>>>

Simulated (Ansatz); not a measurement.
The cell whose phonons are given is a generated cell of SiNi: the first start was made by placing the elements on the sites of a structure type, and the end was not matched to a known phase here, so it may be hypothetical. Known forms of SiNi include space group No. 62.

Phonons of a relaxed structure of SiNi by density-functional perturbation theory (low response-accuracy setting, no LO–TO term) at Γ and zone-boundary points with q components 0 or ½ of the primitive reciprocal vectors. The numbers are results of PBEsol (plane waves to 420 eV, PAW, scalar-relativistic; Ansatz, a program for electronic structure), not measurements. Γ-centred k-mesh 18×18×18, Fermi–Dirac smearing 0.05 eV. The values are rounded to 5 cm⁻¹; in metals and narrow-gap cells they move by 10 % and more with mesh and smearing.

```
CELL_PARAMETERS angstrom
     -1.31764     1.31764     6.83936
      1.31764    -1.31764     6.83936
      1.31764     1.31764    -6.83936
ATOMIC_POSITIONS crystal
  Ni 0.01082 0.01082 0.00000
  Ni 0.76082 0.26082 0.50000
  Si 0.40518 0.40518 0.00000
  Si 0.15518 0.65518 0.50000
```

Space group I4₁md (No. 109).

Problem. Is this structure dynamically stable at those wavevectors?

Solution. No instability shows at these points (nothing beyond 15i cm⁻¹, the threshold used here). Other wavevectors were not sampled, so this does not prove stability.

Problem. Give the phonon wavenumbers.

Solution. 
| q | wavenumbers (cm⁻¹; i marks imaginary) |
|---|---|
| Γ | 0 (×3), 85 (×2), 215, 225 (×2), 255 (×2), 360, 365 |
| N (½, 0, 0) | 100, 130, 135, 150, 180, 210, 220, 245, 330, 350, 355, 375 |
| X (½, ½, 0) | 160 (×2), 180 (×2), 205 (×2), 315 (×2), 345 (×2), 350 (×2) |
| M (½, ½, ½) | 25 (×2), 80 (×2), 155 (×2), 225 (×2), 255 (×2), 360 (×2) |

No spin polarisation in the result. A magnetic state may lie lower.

<<<

## WORK ORDER
After locating the line holding "(×2), 350 (×2) |" above, output exactly that line and every line after it through the line holding "(×2), 360 (×2) |". Include nothing else.

## REPLY
| X (½, ½, 0) | 160 (×2), 180 (×2), 205 (×2), 315 (×2), 345 (×2), 350 (×2) |
| M (½, ½, ½) | 25 (×2), 80 (×2), 155 (×2), 225 (×2), 255 (×2), 360 (×2) |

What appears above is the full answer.